Please copy exactly the lines that run from the start of the entries to the line containing "- k-points at the start of the run: 15", inclusive.

ENTRIES SUPPLIED: Begin

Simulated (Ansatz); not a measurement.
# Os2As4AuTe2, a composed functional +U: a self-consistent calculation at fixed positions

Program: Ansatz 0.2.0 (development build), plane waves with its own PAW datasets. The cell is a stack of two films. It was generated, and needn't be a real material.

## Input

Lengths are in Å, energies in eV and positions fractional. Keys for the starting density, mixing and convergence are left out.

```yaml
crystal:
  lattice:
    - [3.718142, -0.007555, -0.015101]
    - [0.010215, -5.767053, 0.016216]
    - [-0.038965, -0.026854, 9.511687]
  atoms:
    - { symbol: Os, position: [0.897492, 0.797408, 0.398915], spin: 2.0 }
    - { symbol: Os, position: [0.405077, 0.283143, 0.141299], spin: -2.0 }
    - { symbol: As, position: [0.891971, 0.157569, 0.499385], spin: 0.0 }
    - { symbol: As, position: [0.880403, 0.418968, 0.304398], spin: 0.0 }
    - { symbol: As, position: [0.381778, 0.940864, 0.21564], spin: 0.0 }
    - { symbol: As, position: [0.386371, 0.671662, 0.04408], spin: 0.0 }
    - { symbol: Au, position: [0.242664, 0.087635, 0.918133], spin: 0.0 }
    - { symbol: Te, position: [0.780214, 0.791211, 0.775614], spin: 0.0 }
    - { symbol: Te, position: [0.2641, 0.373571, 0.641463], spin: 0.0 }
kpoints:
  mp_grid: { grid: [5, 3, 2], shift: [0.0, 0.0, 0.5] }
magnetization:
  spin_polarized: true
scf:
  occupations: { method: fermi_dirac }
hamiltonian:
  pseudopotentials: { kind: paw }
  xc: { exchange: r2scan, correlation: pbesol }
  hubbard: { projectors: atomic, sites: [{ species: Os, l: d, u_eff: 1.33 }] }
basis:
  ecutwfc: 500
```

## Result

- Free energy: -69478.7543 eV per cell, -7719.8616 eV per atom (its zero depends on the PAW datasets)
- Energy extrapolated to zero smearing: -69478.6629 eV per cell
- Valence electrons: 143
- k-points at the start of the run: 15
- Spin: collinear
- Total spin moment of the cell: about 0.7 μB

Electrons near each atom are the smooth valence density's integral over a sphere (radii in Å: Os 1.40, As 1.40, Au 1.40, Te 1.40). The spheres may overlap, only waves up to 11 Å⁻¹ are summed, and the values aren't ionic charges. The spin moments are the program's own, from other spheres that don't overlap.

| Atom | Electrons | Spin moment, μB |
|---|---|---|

ENTRIES SUPPLIED: End

EXERCISE RESULT ::
Simulated (Ansatz); not a measurement.
# Os2As4AuTe2, a composed functional +U: a self-consistent calculation at fixed positions

Program: Ansatz 0.2.0 (development build), plane waves with its own PAW datasets. The cell is a stack of two films. It was generated, and needn't be a real material.

## Input

Lengths are in Å, energies in eV and positions fractional. Keys for the starting density, mixing and convergence are left out.

```yaml
crystal:
  lattice:
    - [3.718142, -0.007555, -0.015101]
    - [0.010215, -5.767053, 0.016216]
    - [-0.038965, -0.026854, 9.511687]
  atoms:
    - { symbol: Os, position: [0.897492, 0.797408, 0.398915], spin: 2.0 }
    - { symbol: Os, position: [0.405077, 0.283143, 0.141299], spin: -2.0 }
    - { symbol: As, position: [0.891971, 0.157569, 0.499385], spin: 0.0 }
    - { symbol: As, position: [0.880403, 0.418968, 0.304398], spin: 0.0 }
    - { symbol: As, position: [0.381778, 0.940864, 0.21564], spin: 0.0 }
    - { symbol: As, position: [0.386371, 0.671662, 0.04408], spin: 0.0 }
    - { symbol: Au, position: [0.242664, 0.087635, 0.918133], spin: 0.0 }
    - { symbol: Te, position: [0.780214, 0.791211, 0.775614], spin: 0.0 }
    - { symbol: Te, position: [0.2641, 0.373571, 0.641463], spin: 0.0 }
kpoints:
  mp_grid: { grid: [5, 3, 2], shift: [0.0, 0.0, 0.5] }
magnetization:
  spin_polarized: true
scf:
  occupations: { method: fermi_dirac }
hamiltonian:
  pseudopotentials: { kind: paw }
  xc: { exchange: r2scan, correlation: pbesol }
  hubbard: { projectors: atomic, sites: [{ species: Os, l: d, u_eff: 1.33 }] }
basis:
  ecutwfc: 500
```

## Result

- Free energy: -69478.7543 eV per cell, -7719.8616 eV per atom (its zero depends on the PAW datasets)
- Energy extrapolated to zero smearing: -69478.6629 eV per cell
- Valence electrons: 143
- k-points at the start of the run: 15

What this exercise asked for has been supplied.